Available data:
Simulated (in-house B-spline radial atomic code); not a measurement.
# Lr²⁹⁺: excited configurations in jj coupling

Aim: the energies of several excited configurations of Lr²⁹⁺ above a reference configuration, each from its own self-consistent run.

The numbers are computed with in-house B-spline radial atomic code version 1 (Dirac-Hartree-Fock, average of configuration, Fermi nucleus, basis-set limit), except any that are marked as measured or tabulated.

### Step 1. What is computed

Required action: Word for word, copy out the data.

Answer section:
Simulated (in-house B-spline radial atomic code); not a measurement.
# Lr²⁹⁺: excited configurations in jj coupling

Aim: the energies of several excited configurations of Lr²⁹⁺ above a reference configuration, each from its own self-consistent run.

The numbers are computed with in-house B-spline radial atomic code version 1 (Dirac-Hartree-Fock, average of configuration, Fermi nucleus, basis-set limit), except any that are marked as measured or tabulated.

### Step 1. What is computed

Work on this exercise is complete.